*Provided material:*
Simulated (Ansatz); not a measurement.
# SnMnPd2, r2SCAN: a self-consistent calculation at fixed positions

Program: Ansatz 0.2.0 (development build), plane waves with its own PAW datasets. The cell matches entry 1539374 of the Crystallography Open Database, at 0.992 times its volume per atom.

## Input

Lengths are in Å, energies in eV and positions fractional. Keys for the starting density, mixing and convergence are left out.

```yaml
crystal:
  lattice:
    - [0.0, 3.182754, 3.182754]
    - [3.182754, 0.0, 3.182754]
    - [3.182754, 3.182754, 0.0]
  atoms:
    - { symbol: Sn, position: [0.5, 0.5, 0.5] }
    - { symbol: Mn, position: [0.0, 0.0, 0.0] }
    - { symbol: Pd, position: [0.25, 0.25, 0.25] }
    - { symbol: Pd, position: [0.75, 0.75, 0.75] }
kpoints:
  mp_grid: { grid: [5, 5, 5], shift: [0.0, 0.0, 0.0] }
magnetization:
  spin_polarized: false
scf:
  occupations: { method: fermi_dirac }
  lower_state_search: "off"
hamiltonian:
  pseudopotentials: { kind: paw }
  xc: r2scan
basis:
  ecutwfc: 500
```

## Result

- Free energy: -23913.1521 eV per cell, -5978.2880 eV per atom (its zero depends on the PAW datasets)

*Brief:* Each entry above is to be printed again exactly.

*Task response:*
Simulated (Ansatz); not a measurement.
# SnMnPd2, r2SCAN: a self-consistent calculation at fixed positions

Program: Ansatz 0.2.0 (development build), plane waves with its own PAW datasets. The cell matches entry 1539374 of the Crystallography Open Database, at 0.992 times its volume per atom.

## Input

Lengths are in Å, energies in eV and positions fractional. Keys for the starting density, mixing and convergence are left out.

```yaml
crystal:
  lattice:
    - [0.0, 3.182754, 3.182754]
    - [3.182754, 0.0, 3.182754]
    - [3.182754, 3.182754, 0.0]
  atoms:
    - { symbol: Sn, position: [0.5, 0.5, 0.5] }
    - { symbol: Mn, position: [0.0, 0.0, 0.0] }
    - { symbol: Pd, position: [0.25, 0.25, 0.25] }
    - { symbol: Pd, position: [0.75, 0.75, 0.75] }
kpoints:
  mp_grid: { grid: [5, 5, 5], shift: [0.0, 0.0, 0.0] }
magnetization:
  spin_polarized: false
scf:
  occupations: { method: fermi_dirac }
  lower_state_search: "off"
hamiltonian:
  pseudopotentials: { kind: paw }
  xc: r2scan
basis:
  ecutwfc: 500
```

## Result

- Free energy: -23913.1521 eV per cell, -5978.2880 eV per atom (its zero depends on the PAW datasets)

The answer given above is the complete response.